*** Data for analysis ***

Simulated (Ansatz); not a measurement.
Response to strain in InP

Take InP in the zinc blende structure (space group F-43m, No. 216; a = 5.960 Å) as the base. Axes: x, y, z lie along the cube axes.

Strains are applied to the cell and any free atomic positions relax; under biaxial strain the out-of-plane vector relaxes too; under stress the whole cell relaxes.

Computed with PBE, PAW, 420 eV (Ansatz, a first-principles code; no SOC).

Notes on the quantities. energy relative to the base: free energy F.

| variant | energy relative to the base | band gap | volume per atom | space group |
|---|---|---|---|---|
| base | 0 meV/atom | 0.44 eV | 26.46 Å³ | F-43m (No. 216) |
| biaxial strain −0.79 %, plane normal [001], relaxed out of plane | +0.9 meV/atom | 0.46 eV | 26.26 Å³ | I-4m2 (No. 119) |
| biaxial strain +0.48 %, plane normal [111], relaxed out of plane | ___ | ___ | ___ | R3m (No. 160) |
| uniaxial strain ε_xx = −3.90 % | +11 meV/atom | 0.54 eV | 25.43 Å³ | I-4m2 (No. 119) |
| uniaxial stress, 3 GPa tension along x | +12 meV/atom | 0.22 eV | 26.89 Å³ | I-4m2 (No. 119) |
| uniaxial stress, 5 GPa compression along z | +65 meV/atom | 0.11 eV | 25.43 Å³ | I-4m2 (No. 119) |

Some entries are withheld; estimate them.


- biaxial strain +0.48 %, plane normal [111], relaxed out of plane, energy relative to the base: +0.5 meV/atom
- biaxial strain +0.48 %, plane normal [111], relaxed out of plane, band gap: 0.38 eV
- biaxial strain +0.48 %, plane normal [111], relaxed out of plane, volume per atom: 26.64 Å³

*** End of Data for analysis ***

» **Work instruction**
From the line containing "Some entries are withheld; estimate them." down to the line containing "gap: 0.38 eV" in the material above, reproduce every line exactly, including the two end lines.

» **Solution**
Some entries are withheld; estimate them.


- biaxial strain +0.48 %, plane normal [111], relaxed out of plane, energy relative to the base: +0.5 meV/atom
- biaxial strain +0.48 %, plane normal [111], relaxed out of plane, band gap: 0.38 eV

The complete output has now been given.